- MATERIAL PROVIDED:
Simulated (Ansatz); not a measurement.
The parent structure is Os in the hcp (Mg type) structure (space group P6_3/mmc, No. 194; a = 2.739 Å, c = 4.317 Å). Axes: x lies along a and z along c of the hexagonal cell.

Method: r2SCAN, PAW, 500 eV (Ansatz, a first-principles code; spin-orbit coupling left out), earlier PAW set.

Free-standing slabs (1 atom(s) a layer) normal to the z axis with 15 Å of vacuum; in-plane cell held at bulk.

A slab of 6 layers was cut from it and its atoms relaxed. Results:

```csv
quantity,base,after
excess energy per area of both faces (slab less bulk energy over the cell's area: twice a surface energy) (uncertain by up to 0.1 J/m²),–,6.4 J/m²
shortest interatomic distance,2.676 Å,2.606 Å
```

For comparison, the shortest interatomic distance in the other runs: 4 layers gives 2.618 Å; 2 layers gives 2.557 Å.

- REQUIRED ACTION: Please return the material above exactly as written.

- PROBLEM SOLUTION:
Simulated (Ansatz); not a measurement.
The parent structure is Os in the hcp (Mg type) structure (space group P6_3/mmc, No. 194; a = 2.739 Å, c = 4.317 Å). Axes: x lies along a and z along c of the hexagonal cell.

Method: r2SCAN, PAW, 500 eV (Ansatz, a first-principles code; spin-orbit coupling left out), earlier PAW set.

Free-standing slabs (1 atom(s) a layer) normal to the z axis with 15 Å of vacuum; in-plane cell held at bulk.

A slab of 6 layers was cut from it and its atoms relaxed. Results:

```csv
quantity,base,after
excess energy per area of both faces (slab less bulk energy over the cell's area: twice a surface energy) (uncertain by up to 0.1 J/m²),–,6.4 J/m²
shortest interatomic distance,2.676 Å,2.606 Å
```

For comparison, the shortest interatomic distance in the other runs: 4 layers gives 2.618 Å; 2 layers gives 2.557 Å.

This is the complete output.